#### ASSIGNED TASK
Send back exactly the lines from the opening line of the records below through the one with "Result: -0.328 eV.".

#### EXTRACTED MATERIAL
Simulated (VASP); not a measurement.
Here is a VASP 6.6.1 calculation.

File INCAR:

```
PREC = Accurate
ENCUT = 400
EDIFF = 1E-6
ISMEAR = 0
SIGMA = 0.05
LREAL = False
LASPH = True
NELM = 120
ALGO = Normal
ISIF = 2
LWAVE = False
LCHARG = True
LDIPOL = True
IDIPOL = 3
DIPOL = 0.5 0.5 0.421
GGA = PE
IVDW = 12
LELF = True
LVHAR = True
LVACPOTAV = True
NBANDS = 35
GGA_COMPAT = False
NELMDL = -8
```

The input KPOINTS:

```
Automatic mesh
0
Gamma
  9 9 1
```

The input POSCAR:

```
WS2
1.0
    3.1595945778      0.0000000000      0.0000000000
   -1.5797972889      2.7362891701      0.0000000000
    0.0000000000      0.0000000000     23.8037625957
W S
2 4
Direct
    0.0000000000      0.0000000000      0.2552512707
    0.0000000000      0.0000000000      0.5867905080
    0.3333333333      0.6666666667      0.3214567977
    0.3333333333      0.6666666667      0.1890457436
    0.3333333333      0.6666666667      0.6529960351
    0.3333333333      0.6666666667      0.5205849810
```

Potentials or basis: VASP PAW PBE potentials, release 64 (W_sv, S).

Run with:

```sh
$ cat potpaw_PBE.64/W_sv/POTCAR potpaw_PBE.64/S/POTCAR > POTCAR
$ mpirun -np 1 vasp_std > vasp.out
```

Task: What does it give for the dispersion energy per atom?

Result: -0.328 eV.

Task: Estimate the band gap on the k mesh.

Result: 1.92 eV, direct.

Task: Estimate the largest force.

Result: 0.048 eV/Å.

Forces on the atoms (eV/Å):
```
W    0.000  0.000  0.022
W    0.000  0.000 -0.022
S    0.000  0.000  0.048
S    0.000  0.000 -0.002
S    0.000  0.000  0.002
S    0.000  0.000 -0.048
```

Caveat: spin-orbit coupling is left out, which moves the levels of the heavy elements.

#### WRITTEN ANSWER
Simulated (VASP); not a measurement.
Here is a VASP 6.6.1 calculation.

File INCAR:

```
PREC = Accurate
ENCUT = 400
EDIFF = 1E-6
ISMEAR = 0
SIGMA = 0.05
LREAL = False
LASPH = True
NELM = 120
ALGO = Normal
ISIF = 2
LWAVE = False
LCHARG = True
LDIPOL = True
IDIPOL = 3
DIPOL = 0.5 0.5 0.421
GGA = PE
IVDW = 12
LELF = True
LVHAR = True
LVACPOTAV = True
NBANDS = 35
GGA_COMPAT = False
NELMDL = -8
```

The input KPOINTS:

```
Automatic mesh
0
Gamma
  9 9 1
```

The input POSCAR:

```
WS2
1.0
    3.1595945778      0.0000000000      0.0000000000
   -1.5797972889      2.7362891701      0.0000000000
    0.0000000000      0.0000000000     23.8037625957
W S
2 4
Direct
    0.0000000000      0.0000000000      0.2552512707
    0.0000000000      0.0000000000      0.5867905080
    0.3333333333      0.6666666667      0.3214567977
    0.3333333333      0.6666666667      0.1890457436
    0.3333333333      0.6666666667      0.6529960351
    0.3333333333      0.6666666667      0.5205849810
```

Potentials or basis: VASP PAW PBE potentials, release 64 (W_sv, S).

Run with:

```sh
$ cat potpaw_PBE.64/W_sv/POTCAR potpaw_PBE.64/S/POTCAR > POTCAR
$ mpirun -np 1 vasp_std > vasp.out
```

Task: What does it give for the dispersion energy per atom?

Result: -0.328 eV.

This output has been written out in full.